**** DATA SHOWN ****
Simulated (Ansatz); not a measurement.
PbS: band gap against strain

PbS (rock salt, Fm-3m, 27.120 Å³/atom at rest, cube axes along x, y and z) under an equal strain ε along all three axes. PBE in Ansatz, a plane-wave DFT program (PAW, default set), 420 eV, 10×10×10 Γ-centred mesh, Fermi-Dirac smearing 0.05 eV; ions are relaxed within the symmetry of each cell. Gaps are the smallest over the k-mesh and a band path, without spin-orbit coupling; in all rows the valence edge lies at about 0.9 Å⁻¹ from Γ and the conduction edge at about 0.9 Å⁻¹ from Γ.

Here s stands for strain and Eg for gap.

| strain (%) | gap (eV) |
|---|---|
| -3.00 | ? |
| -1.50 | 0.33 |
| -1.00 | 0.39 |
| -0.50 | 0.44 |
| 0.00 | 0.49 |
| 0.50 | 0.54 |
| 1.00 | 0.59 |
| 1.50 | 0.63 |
****

# WORK INSTRUCTION
Write every entry out again, exactly as it stands.

# TASK ANSWER
Simulated (Ansatz); not a measurement.
PbS: band gap against strain

PbS (rock salt, Fm-3m, 27.120 Å³/atom at rest, cube axes along x, y and z) under an equal strain ε along all three axes. PBE in Ansatz, a plane-wave DFT program (PAW, default set), 420 eV, 10×10×10 Γ-centred mesh, Fermi-Dirac smearing 0.05 eV; ions are relaxed within the symmetry of each cell. Gaps are the smallest over the k-mesh and a band path, without spin-orbit coupling; in all rows the valence edge lies at about 0.9 Å⁻¹ from Γ and the conduction edge at about 0.9 Å⁻¹ from Γ.

Here s stands for strain and Eg for gap.

| strain (%) | gap (eV) |
|---|---|
| -3.00 | ? |
| -1.50 | 0.33 |
| -1.00 | 0.39 |
| -0.50 | 0.44 |
| 0.00 | 0.49 |
| 0.50 | 0.54 |
| 1.00 | 0.59 |
| 1.50 | 0.63 |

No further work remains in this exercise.